• [Dataset content]:
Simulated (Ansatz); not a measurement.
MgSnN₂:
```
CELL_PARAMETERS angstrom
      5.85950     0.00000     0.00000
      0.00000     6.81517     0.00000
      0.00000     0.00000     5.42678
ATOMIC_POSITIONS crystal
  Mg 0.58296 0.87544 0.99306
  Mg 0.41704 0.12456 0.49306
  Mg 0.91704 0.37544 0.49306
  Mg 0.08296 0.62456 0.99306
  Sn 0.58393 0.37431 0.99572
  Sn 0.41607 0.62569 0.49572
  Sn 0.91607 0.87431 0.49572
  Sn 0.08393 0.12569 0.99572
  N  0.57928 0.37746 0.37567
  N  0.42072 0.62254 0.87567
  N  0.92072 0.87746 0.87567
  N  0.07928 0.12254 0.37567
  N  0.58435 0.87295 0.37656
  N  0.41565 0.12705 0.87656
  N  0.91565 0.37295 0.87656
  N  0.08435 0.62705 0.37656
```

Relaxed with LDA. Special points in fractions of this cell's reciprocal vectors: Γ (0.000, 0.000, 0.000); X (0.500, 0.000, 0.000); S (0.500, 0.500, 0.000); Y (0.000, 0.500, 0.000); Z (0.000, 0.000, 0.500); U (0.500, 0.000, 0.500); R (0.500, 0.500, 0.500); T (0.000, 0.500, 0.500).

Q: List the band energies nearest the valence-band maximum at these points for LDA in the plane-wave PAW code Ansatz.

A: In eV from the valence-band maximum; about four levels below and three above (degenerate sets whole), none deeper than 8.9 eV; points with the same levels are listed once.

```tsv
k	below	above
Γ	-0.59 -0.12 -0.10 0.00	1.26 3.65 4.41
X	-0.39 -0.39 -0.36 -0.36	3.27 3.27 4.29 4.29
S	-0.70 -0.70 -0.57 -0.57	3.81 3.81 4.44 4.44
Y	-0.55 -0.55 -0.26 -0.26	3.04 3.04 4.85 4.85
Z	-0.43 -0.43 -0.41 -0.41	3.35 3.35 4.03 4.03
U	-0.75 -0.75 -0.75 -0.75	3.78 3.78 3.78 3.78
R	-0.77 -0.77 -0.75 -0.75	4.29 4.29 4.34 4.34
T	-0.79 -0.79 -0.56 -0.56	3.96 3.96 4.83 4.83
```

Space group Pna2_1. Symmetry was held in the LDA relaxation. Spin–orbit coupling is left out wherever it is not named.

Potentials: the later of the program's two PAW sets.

• [Required action]: Quote exactly the first line of the entries and every line after it, stopping with the line that contains "Space group Pna2_1.".

• [Worked solution]:
Simulated (Ansatz); not a measurement.
MgSnN₂:
```
CELL_PARAMETERS angstrom
      5.85950     0.00000     0.00000
      0.00000     6.81517     0.00000
      0.00000     0.00000     5.42678
ATOMIC_POSITIONS crystal
  Mg 0.58296 0.87544 0.99306
  Mg 0.41704 0.12456 0.49306
  Mg 0.91704 0.37544 0.49306
  Mg 0.08296 0.62456 0.99306
  Sn 0.58393 0.37431 0.99572
  Sn 0.41607 0.62569 0.49572
  Sn 0.91607 0.87431 0.49572
  Sn 0.08393 0.12569 0.99572
  N  0.57928 0.37746 0.37567
  N  0.42072 0.62254 0.87567
  N  0.92072 0.87746 0.87567
  N  0.07928 0.12254 0.37567
  N  0.58435 0.87295 0.37656
  N  0.41565 0.12705 0.87656
  N  0.91565 0.37295 0.87656
  N  0.08435 0.62705 0.37656
```

Relaxed with LDA. Special points in fractions of this cell's reciprocal vectors: Γ (0.000, 0.000, 0.000); X (0.500, 0.000, 0.000); S (0.500, 0.500, 0.000); Y (0.000, 0.500, 0.000); Z (0.000, 0.000, 0.500); U (0.500, 0.000, 0.500); R (0.500, 0.500, 0.500); T (0.000, 0.500, 0.500).

Q: List the band energies nearest the valence-band maximum at these points for LDA in the plane-wave PAW code Ansatz.

A: In eV from the valence-band maximum; about four levels below and three above (degenerate sets whole), none deeper than 8.9 eV; points with the same levels are listed once.

```tsv
k	below	above
Γ	-0.59 -0.12 -0.10 0.00	1.26 3.65 4.41
X	-0.39 -0.39 -0.36 -0.36	3.27 3.27 4.29 4.29
S	-0.70 -0.70 -0.57 -0.57	3.81 3.81 4.44 4.44
Y	-0.55 -0.55 -0.26 -0.26	3.04 3.04 4.85 4.85
Z	-0.43 -0.43 -0.41 -0.41	3.35 3.35 4.03 4.03
U	-0.75 -0.75 -0.75 -0.75	3.78 3.78 3.78 3.78
R	-0.77 -0.77 -0.75 -0.75	4.29 4.29 4.34 4.34
T	-0.79 -0.79 -0.56 -0.56	3.96 3.96 4.83 4.83
```

Space group Pna2_1. Symmetry was held in the LDA relaxation. Spin–orbit coupling is left out wherever it is not named.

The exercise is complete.